____________

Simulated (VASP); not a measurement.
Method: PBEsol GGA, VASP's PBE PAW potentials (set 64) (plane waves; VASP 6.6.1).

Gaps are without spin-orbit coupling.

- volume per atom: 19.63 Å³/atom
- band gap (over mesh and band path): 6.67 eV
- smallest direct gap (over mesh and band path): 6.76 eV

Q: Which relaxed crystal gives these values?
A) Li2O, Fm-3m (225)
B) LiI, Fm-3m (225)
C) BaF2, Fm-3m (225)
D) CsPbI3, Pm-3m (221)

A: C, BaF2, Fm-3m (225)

____________

The response should consist of all the entries, reproduced word for word.

Simulated (VASP); not a measurement.
Method: PBEsol GGA, VASP's PBE PAW potentials (set 64) (plane waves; VASP 6.6.1).

Gaps are without spin-orbit coupling.

- volume per atom: 19.63 Å³/atom
- band gap (over mesh and band path): 6.67 eV
- smallest direct gap (over mesh and band path): 6.76 eV

Q: Which relaxed crystal gives these values?
A) Li2O, Fm-3m (225)
B) LiI, Fm-3m (225)
C) BaF2, Fm-3m (225)
D) CsPbI3, Pm-3m (221)

A: C, BaF2, Fm-3m (225)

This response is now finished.